▸ Activity
Repeat the records below verbatim.

*** Opening Recorded information ***

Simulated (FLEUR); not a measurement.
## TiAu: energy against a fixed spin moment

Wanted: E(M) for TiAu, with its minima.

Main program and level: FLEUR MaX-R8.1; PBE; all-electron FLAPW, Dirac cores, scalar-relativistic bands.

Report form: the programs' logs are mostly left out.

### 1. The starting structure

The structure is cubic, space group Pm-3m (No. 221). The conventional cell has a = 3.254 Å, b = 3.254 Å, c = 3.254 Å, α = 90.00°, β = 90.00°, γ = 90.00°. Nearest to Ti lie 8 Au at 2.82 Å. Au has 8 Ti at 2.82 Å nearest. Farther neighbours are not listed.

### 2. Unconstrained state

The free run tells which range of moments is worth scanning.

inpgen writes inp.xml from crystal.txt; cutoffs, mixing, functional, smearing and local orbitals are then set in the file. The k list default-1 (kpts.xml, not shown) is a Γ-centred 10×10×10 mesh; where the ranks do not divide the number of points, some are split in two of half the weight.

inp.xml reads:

*** Closing Recorded information ***

▸ Exercise solution
Simulated (FLEUR); not a measurement.
## TiAu: energy against a fixed spin moment

Wanted: E(M) for TiAu, with its minima.

Main program and level: FLEUR MaX-R8.1; PBE; all-electron FLAPW, Dirac cores, scalar-relativistic bands.

Report form: the programs' logs are mostly left out.

### 1. The starting structure

The structure is cubic, space group Pm-3m (No. 221). The conventional cell has a = 3.254 Å, b = 3.254 Å, c = 3.254 Å, α = 90.00°, β = 90.00°, γ = 90.00°. Nearest to Ti lie 8 Au at 2.82 Å. Au has 8 Ti at 2.82 Å nearest. Farther neighbours are not listed.

### 2. Unconstrained state

The free run tells which range of moments is worth scanning.

inpgen writes inp.xml from crystal.txt; cutoffs, mixing, functional, smearing and local orbitals are then set in the file. The k list default-1 (kpts.xml, not shown) is a Γ-centred 10×10×10 mesh; where the ranks do not divide the number of points, some are split in two of half the weight.

inp.xml reads:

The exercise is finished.